Exercise
Copy out exactly the lines below that run from the one holding "Consider GaAs in" to the one holding "Levels (all Ansatz, a", keeping both of those lines and no others.

Extracted entries
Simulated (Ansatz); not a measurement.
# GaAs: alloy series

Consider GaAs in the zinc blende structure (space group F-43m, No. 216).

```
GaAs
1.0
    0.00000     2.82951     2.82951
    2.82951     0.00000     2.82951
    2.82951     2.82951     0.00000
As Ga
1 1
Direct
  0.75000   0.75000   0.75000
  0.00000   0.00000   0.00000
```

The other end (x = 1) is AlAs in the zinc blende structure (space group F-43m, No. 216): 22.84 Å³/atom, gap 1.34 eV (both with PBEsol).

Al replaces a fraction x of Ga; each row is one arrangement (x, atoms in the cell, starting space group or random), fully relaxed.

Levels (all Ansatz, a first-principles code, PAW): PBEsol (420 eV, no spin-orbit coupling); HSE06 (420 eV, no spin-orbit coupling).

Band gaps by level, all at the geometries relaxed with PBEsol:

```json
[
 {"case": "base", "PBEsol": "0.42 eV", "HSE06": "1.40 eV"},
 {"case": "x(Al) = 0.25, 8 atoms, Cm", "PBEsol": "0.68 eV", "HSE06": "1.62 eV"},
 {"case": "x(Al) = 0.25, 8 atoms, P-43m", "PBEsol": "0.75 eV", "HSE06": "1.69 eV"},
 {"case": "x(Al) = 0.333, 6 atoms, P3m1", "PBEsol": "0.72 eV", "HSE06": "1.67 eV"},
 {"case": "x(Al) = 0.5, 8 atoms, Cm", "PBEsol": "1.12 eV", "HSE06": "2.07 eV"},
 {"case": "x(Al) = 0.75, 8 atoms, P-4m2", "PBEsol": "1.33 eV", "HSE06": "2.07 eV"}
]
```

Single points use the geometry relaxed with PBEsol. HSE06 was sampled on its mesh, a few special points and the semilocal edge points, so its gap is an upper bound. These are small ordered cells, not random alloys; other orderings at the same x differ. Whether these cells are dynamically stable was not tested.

Solution
Consider GaAs in the zinc blende structure (space group F-43m, No. 216).

```
GaAs
1.0
    0.00000     2.82951     2.82951
    2.82951     0.00000     2.82951
    2.82951     2.82951     0.00000
As Ga
1 1
Direct
  0.75000   0.75000   0.75000
  0.00000   0.00000   0.00000
```

The other end (x = 1) is AlAs in the zinc blende structure (space group F-43m, No. 216): 22.84 Å³/atom, gap 1.34 eV (both with PBEsol).

Al replaces a fraction x of Ga; each row is one arrangement (x, atoms in the cell, starting space group or random), fully relaxed.

Levels (all Ansatz, a first-principles code, PAW): PBEsol (420 eV, no spin-orbit coupling); HSE06 (420 eV, no spin-orbit coupling).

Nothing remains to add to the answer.